→ Work order: Return the listing word for word, as given.

▼

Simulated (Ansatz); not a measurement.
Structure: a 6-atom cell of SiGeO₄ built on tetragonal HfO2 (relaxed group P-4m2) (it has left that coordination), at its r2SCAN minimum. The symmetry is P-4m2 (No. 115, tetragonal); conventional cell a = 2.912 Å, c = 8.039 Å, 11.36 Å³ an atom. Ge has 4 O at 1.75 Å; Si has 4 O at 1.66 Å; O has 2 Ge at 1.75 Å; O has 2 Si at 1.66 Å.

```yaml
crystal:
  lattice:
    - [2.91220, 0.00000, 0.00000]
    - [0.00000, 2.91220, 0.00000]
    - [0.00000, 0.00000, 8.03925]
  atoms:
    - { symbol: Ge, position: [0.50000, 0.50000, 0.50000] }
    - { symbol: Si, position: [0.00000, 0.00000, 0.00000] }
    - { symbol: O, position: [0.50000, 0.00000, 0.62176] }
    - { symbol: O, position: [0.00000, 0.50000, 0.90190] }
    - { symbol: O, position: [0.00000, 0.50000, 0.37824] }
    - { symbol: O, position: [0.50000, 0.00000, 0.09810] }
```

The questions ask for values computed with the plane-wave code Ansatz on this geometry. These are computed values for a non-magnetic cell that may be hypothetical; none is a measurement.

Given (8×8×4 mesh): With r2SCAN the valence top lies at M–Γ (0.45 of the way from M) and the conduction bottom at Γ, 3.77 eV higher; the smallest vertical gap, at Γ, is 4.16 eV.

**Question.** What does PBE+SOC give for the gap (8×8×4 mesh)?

▲

→ Response box:
Simulated (Ansatz); not a measurement.
Structure: a 6-atom cell of SiGeO₄ built on tetragonal HfO2 (relaxed group P-4m2) (it has left that coordination), at its r2SCAN minimum. The symmetry is P-4m2 (No. 115, tetragonal); conventional cell a = 2.912 Å, c = 8.039 Å, 11.36 Å³ an atom. Ge has 4 O at 1.75 Å; Si has 4 O at 1.66 Å; O has 2 Ge at 1.75 Å; O has 2 Si at 1.66 Å.

```yaml
crystal:
  lattice:
    - [2.91220, 0.00000, 0.00000]
    - [0.00000, 2.91220, 0.00000]
    - [0.00000, 0.00000, 8.03925]
  atoms:
    - { symbol: Ge, position: [0.50000, 0.50000, 0.50000] }
    - { symbol: Si, position: [0.00000, 0.00000, 0.00000] }
    - { symbol: O, position: [0.50000, 0.00000, 0.62176] }
    - { symbol: O, position: [0.00000, 0.50000, 0.90190] }
    - { symbol: O, position: [0.00000, 0.50000, 0.37824] }
    - { symbol: O, position: [0.50000, 0.00000, 0.09810] }
```

The questions ask for values computed with the plane-wave code Ansatz on this geometry. These are computed values for a non-magnetic cell that may be hypothetical; none is a measurement.

Given (8×8×4 mesh): With r2SCAN the valence top lies at M–Γ (0.45 of the way from M) and the conduction bottom at Γ, 3.77 eV higher; the smallest vertical gap, at Γ, is 4.16 eV.

**Question.** What does PBE+SOC give for the gap (8×8×4 mesh)?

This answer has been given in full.